▸ Raw data:
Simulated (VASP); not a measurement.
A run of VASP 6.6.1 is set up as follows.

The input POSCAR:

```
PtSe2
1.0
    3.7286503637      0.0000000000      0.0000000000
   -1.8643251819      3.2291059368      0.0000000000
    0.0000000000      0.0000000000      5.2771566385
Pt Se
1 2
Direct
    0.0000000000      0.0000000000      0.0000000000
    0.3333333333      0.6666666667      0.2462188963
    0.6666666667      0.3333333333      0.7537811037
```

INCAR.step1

▸ Task item: The answer consists of every entry, returned exactly.

▸ Written response:
Simulated (VASP); not a measurement.
A run of VASP 6.6.1 is set up as follows.

The input POSCAR:

```
PtSe2
1.0
    3.7286503637      0.0000000000      0.0000000000
   -1.8643251819      3.2291059368      0.0000000000
    0.0000000000      0.0000000000      5.2771566385
Pt Se
1 2
Direct
    0.0000000000      0.0000000000      0.0000000000
    0.3333333333      0.6666666667      0.2462188963
    0.6666666667      0.3333333333      0.7537811037
```

INCAR.step1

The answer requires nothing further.